Data section:
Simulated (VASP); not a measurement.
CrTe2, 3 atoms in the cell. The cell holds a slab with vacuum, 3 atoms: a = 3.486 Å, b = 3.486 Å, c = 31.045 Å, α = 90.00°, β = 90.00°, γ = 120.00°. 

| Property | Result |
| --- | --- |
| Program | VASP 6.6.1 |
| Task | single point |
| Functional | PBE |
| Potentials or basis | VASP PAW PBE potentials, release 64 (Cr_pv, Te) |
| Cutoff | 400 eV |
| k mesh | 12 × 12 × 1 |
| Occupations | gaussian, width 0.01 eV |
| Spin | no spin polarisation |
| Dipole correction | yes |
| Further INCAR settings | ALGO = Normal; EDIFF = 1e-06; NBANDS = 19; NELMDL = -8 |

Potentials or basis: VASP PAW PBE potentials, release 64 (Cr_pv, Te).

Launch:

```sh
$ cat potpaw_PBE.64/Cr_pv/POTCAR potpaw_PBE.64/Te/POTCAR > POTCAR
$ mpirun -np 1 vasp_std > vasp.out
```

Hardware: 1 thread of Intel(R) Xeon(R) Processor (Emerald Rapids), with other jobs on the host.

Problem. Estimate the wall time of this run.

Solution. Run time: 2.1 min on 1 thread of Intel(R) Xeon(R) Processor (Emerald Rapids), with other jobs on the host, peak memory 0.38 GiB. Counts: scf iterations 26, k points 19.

Assignment: Starting from the first line of the records above, retype each line exactly up to and including the one that contains "Functional | PBE |", and nothing more.

Result:
Simulated (VASP); not a measurement.
CrTe2, 3 atoms in the cell. The cell holds a slab with vacuum, 3 atoms: a = 3.486 Å, b = 3.486 Å, c = 31.045 Å, α = 90.00°, β = 90.00°, γ = 120.00°. 

| Property | Result |
| --- | --- |
| Program | VASP 6.6.1 |
| Task | single point |
| Functional | PBE |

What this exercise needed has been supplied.